* **BRIEF**: How do the records below read from their first line through the line containing "First run. Computed"? Write those lines out exactly.

* **EXTRACTED ENTRIES**:
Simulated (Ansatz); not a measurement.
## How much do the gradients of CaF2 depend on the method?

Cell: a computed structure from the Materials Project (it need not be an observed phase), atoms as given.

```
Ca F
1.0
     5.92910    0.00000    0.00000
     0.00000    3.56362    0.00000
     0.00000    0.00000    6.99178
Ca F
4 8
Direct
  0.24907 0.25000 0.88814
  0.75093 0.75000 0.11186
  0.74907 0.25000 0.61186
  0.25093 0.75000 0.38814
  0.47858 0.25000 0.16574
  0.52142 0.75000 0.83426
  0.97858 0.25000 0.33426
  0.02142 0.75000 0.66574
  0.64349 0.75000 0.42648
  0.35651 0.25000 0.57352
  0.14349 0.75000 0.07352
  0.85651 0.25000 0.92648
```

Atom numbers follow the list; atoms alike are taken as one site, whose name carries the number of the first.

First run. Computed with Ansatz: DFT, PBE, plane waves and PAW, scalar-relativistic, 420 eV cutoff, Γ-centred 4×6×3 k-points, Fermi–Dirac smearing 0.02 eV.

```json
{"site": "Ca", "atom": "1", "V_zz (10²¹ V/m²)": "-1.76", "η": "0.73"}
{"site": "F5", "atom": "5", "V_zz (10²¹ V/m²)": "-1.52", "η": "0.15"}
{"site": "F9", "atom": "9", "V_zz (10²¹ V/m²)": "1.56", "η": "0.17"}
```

* **WRITTEN REPLY**:
Simulated (Ansatz); not a measurement.
## How much do the gradients of CaF2 depend on the method?

Cell: a computed structure from the Materials Project (it need not be an observed phase), atoms as given.

```
Ca F
1.0
     5.92910    0.00000    0.00000
     0.00000    3.56362    0.00000
     0.00000    0.00000    6.99178
Ca F
4 8
Direct
  0.24907 0.25000 0.88814
  0.75093 0.75000 0.11186
  0.74907 0.25000 0.61186
  0.25093 0.75000 0.38814
  0.47858 0.25000 0.16574
  0.52142 0.75000 0.83426
  0.97858 0.25000 0.33426
  0.02142 0.75000 0.66574
  0.64349 0.75000 0.42648
  0.35651 0.25000 0.57352
  0.14349 0.75000 0.07352
  0.85651 0.25000 0.92648
```

Atom numbers follow the list; atoms alike are taken as one site, whose name carries the number of the first.

First run. Computed with Ansatz: DFT, PBE, plane waves and PAW, scalar-relativistic, 420 eV cutoff, Γ-centred 4×6×3 k-points, Fermi–Dirac smearing 0.02 eV.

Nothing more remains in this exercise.